(Beginning of ENTRIES SUPPLIED)

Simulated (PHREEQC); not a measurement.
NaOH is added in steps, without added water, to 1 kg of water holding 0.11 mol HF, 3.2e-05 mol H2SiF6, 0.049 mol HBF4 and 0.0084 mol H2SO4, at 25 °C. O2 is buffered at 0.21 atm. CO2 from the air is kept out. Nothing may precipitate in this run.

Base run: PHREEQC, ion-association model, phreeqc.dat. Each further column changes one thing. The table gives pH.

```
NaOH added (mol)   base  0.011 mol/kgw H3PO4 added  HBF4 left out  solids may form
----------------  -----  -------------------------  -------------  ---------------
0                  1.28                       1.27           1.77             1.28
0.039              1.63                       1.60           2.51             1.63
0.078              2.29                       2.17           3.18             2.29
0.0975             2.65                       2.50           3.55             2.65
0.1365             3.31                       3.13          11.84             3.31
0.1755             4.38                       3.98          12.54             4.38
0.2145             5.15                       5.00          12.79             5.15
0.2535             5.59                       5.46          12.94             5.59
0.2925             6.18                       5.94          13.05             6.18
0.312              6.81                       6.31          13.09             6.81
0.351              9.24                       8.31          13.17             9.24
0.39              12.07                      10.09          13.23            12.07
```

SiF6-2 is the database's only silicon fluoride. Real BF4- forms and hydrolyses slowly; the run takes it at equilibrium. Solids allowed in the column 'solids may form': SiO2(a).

(End of ENTRIES SUPPLIED)

### REQUIRED ACTION
Every record shown above should be written out again exactly.

### TASK RESPONSE
Simulated (PHREEQC); not a measurement.
NaOH is added in steps, without added water, to 1 kg of water holding 0.11 mol HF, 3.2e-05 mol H2SiF6, 0.049 mol HBF4 and 0.0084 mol H2SO4, at 25 °C. O2 is buffered at 0.21 atm. CO2 from the air is kept out. Nothing may precipitate in this run.

Base run: PHREEQC, ion-association model, phreeqc.dat. Each further column changes one thing. The table gives pH.

```
NaOH added (mol)   base  0.011 mol/kgw H3PO4 added  HBF4 left out  solids may form
----------------  -----  -------------------------  -------------  ---------------
0                  1.28                       1.27           1.77             1.28
0.039              1.63                       1.60           2.51             1.63
0.078              2.29                       2.17           3.18             2.29
0.0975             2.65                       2.50           3.55             2.65
0.1365             3.31                       3.13          11.84             3.31
0.1755             4.38                       3.98          12.54             4.38
0.2145             5.15                       5.00          12.79             5.15
0.2535             5.59                       5.46          12.94             5.59
0.2925             6.18                       5.94          13.05             6.18
0.312              6.81                       6.31          13.09             6.81
0.351              9.24                       8.31          13.17             9.24
0.39              12.07                      10.09          13.23            12.07
```

SiF6-2 is the database's only silicon fluoride. Real BF4- forms and hydrolyses slowly; the run takes it at equilibrium. Solids allowed in the column 'solids may form': SiO2(a).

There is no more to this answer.